Work instruction —
Repeat the records below line by line, exactly, finishing on the line that contains "At the start: pressure".

Data supplied —
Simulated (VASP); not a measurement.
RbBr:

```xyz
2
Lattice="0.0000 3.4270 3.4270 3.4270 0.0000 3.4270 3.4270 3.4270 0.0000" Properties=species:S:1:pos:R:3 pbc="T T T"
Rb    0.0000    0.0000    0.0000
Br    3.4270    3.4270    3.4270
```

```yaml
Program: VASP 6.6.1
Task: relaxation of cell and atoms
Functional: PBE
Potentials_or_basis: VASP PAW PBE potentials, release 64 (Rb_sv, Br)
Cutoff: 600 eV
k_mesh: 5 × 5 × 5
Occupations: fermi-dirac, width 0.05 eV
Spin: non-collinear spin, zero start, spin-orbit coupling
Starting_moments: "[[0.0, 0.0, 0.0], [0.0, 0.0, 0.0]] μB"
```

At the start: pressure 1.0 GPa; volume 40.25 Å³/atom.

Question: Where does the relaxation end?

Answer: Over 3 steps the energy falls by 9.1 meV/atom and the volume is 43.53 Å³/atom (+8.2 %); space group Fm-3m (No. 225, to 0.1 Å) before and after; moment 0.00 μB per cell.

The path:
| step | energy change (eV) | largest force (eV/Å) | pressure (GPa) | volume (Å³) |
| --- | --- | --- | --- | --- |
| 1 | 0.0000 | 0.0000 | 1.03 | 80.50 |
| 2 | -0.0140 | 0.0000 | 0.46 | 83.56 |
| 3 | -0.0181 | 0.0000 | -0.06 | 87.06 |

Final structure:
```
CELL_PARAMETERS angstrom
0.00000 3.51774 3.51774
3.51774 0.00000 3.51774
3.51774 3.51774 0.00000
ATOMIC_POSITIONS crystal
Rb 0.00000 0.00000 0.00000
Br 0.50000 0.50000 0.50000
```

Exercise result —
Simulated (VASP); not a measurement.
RbBr:

```xyz
2
Lattice="0.0000 3.4270 3.4270 3.4270 0.0000 3.4270 3.4270 3.4270 0.0000" Properties=species:S:1:pos:R:3 pbc="T T T"
Rb    0.0000    0.0000    0.0000
Br    3.4270    3.4270    3.4270
```

```yaml
Program: VASP 6.6.1
Task: relaxation of cell and atoms
Functional: PBE
Potentials_or_basis: VASP PAW PBE potentials, release 64 (Rb_sv, Br)
Cutoff: 600 eV
k_mesh: 5 × 5 × 5
Occupations: fermi-dirac, width 0.05 eV
Spin: non-collinear spin, zero start, spin-orbit coupling
Starting_moments: "[[0.0, 0.0, 0.0], [0.0, 0.0, 0.0]] μB"
```

At the start: pressure 1.0 GPa; volume 40.25 Å³/atom.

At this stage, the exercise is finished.